* ASSIGNMENT *
From the opening line of the records through the line bearing "Aim: the exchange", set down every line exactly.

BEGIN DATASET EXCERPTS

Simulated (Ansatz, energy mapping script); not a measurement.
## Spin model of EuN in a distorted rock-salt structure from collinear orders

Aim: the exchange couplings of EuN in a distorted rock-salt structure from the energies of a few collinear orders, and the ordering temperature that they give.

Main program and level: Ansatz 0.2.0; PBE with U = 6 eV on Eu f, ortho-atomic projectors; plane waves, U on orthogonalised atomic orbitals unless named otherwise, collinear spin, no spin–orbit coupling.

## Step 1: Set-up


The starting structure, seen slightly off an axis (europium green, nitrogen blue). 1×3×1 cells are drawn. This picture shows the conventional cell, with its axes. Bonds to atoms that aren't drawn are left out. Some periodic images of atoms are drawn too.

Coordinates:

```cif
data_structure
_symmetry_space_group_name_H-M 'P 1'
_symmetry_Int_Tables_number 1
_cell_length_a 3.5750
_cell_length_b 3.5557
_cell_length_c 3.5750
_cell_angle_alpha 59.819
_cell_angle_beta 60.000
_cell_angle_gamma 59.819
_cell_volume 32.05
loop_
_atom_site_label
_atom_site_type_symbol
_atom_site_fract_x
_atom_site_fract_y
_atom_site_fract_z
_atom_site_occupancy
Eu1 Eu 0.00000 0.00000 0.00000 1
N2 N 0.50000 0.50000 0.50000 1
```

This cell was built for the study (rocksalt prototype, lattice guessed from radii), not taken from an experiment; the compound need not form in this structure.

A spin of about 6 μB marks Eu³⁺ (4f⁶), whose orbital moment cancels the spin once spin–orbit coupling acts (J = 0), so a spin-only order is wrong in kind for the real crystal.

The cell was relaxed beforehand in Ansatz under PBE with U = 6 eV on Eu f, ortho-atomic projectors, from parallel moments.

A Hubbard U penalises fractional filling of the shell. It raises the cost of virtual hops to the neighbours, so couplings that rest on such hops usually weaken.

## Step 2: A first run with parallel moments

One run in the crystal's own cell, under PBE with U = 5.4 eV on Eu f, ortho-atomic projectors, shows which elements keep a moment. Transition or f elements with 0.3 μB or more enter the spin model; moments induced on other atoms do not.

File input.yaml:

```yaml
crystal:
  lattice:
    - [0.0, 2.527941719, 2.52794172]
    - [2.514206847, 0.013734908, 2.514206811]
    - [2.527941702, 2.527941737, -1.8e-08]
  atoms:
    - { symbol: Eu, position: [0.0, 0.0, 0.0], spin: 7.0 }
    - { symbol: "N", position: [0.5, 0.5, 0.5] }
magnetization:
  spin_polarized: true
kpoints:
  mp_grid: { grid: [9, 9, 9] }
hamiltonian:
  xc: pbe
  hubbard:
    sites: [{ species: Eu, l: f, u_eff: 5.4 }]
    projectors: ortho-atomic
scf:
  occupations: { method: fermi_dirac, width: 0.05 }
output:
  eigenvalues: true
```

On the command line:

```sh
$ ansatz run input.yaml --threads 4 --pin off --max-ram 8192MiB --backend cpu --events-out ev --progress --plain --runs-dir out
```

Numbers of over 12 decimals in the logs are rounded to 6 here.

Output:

END DATASET EXCERPTS

* TASK OUTPUT *
Simulated (Ansatz, energy mapping script); not a measurement.
## Spin model of EuN in a distorted rock-salt structure from collinear orders

Aim: the exchange couplings of EuN in a distorted rock-salt structure from the energies of a few collinear orders, and the ordering temperature that they give.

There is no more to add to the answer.